══ Provided information
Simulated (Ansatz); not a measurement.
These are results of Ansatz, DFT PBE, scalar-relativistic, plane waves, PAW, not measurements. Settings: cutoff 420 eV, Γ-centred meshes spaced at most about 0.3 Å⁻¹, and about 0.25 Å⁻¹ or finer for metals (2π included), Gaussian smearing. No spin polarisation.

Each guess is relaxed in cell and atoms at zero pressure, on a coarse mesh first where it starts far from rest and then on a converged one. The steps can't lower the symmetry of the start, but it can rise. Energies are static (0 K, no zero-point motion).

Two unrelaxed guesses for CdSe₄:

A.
════

Repeat the records above in full, character for character.

Simulated (Ansatz); not a measurement.
These are results of Ansatz, DFT PBE, scalar-relativistic, plane waves, PAW, not measurements. Settings: cutoff 420 eV, Γ-centred meshes spaced at most about 0.3 Å⁻¹, and about 0.25 Å⁻¹ or finer for metals (2π included), Gaussian smearing. No spin polarisation.

Each guess is relaxed in cell and atoms at zero pressure, on a coarse mesh first where it starts far from rest and then on a converged one. The steps can't lower the symmetry of the start, but it can rise. Energies are static (0 K, no zero-point motion).

Two unrelaxed guesses for CdSe₄:

A.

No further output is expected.